### Record set

_ _ _ _ _

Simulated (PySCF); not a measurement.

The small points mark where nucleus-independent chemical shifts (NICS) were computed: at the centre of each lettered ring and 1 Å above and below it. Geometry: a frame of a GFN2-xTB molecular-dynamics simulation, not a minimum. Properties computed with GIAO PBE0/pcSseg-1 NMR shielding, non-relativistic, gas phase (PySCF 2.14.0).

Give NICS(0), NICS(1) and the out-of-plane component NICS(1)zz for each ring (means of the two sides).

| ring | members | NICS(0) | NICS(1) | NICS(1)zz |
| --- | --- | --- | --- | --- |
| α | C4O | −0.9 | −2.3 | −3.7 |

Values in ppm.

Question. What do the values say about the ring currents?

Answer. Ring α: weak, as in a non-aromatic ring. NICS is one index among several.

_ _ _ _ _

### Work order
Once the records have been read, print them all again exactly.

### Exercise solution
Simulated (PySCF); not a measurement.

The small points mark where nucleus-independent chemical shifts (NICS) were computed: at the centre of each lettered ring and 1 Å above and below it. Geometry: a frame of a GFN2-xTB molecular-dynamics simulation, not a minimum. Properties computed with GIAO PBE0/pcSseg-1 NMR shielding, non-relativistic, gas phase (PySCF 2.14.0).

Give NICS(0), NICS(1) and the out-of-plane component NICS(1)zz for each ring (means of the two sides).

| ring | members | NICS(0) | NICS(1) | NICS(1)zz |
| --- | --- | --- | --- | --- |
| α | C4O | −0.9 | −2.3 | −3.7 |

Values in ppm.

Question. What do the values say about the ring currents?

Answer. Ring α: weak, as in a non-aromatic ring. NICS is one index among several.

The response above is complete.